════════════════════
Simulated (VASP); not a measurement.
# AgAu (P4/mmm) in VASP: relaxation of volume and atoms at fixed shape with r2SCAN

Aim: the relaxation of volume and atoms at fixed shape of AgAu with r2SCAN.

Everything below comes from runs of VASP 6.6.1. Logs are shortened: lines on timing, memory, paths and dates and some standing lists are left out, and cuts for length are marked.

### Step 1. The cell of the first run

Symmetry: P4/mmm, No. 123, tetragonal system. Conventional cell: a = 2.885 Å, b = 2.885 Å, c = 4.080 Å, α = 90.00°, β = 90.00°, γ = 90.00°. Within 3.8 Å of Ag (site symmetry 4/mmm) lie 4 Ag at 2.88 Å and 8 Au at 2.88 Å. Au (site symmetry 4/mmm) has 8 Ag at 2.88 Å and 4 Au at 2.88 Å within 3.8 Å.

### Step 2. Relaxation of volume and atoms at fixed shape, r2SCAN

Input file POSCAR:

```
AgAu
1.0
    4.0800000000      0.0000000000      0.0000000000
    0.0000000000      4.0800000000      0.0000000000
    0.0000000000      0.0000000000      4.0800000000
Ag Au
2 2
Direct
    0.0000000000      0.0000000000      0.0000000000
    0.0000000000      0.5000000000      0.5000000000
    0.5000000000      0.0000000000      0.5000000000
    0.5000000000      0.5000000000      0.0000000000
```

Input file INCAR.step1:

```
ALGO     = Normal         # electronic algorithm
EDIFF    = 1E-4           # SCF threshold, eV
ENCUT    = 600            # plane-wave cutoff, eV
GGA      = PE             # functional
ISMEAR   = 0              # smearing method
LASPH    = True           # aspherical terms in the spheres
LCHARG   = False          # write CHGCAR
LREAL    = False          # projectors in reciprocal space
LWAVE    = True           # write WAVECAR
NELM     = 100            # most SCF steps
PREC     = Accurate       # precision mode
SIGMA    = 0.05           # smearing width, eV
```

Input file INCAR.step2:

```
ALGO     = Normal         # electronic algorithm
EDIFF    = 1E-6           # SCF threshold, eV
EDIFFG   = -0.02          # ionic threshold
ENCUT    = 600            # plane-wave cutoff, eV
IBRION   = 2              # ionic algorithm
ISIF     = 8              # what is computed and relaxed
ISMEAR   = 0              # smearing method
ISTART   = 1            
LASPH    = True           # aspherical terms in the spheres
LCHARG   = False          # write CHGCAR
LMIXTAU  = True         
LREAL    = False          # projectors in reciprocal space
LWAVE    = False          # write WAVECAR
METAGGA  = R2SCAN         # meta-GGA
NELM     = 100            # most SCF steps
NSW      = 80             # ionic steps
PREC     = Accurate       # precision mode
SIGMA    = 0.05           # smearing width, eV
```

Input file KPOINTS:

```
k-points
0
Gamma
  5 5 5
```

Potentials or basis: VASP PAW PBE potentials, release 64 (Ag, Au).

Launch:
════════════════════

Exercise
Retype every line of the listing, word for word, from its opening line to the line that holds "Aim: the relaxation", and include that last line too.

Task answer
Simulated (VASP); not a measurement.
# AgAu (P4/mmm) in VASP: relaxation of volume and atoms at fixed shape with r2SCAN

Aim: the relaxation of volume and atoms at fixed shape of AgAu with r2SCAN.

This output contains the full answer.